In the entries that follow, find the line containing "Space group P-3m1", then output exactly every line from the first through that one.

═════ RAW DATA ═════
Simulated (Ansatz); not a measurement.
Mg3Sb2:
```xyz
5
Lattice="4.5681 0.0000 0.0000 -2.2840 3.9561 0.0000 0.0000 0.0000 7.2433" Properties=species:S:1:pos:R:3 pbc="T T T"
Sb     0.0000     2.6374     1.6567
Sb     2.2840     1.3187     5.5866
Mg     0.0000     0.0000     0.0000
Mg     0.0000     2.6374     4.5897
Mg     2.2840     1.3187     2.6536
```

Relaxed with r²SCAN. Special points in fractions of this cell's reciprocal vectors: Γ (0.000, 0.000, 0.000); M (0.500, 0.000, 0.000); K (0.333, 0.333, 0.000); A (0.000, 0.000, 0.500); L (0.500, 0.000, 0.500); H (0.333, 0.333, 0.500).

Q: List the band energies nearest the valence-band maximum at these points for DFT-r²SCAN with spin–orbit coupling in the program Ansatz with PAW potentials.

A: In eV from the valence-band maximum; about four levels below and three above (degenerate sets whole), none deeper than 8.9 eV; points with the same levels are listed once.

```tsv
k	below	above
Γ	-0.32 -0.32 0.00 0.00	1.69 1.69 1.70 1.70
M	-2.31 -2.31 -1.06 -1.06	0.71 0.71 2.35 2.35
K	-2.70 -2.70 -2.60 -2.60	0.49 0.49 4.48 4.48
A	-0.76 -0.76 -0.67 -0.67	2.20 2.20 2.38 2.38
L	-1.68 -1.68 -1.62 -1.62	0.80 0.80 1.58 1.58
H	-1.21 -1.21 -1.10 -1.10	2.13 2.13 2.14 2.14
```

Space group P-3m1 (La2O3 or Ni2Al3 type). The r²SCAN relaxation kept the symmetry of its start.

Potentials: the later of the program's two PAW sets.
═════

* [SOLUTION]:
Simulated (Ansatz); not a measurement.
Mg3Sb2:
```xyz
5
Lattice="4.5681 0.0000 0.0000 -2.2840 3.9561 0.0000 0.0000 0.0000 7.2433" Properties=species:S:1:pos:R:3 pbc="T T T"
Sb     0.0000     2.6374     1.6567
Sb     2.2840     1.3187     5.5866
Mg     0.0000     0.0000     0.0000
Mg     0.0000     2.6374     4.5897
Mg     2.2840     1.3187     2.6536
```

Relaxed with r²SCAN. Special points in fractions of this cell's reciprocal vectors: Γ (0.000, 0.000, 0.000); M (0.500, 0.000, 0.000); K (0.333, 0.333, 0.000); A (0.000, 0.000, 0.500); L (0.500, 0.000, 0.500); H (0.333, 0.333, 0.500).

Q: List the band energies nearest the valence-band maximum at these points for DFT-r²SCAN with spin–orbit coupling in the program Ansatz with PAW potentials.

A: In eV from the valence-band maximum; about four levels below and three above (degenerate sets whole), none deeper than 8.9 eV; points with the same levels are listed once.

```tsv
k	below	above
Γ	-0.32 -0.32 0.00 0.00	1.69 1.69 1.70 1.70
M	-2.31 -2.31 -1.06 -1.06	0.71 0.71 2.35 2.35
K	-2.70 -2.70 -2.60 -2.60	0.49 0.49 4.48 4.48
A	-0.76 -0.76 -0.67 -0.67	2.20 2.20 2.38 2.38
L	-1.68 -1.68 -1.62 -1.62	0.80 0.80 1.58 1.58
H	-1.21 -1.21 -1.10 -1.10	2.13 2.13 2.14 2.14
```

Space group P-3m1 (La2O3 or Ni2Al3 type). The r²SCAN relaxation kept the symmetry of its start.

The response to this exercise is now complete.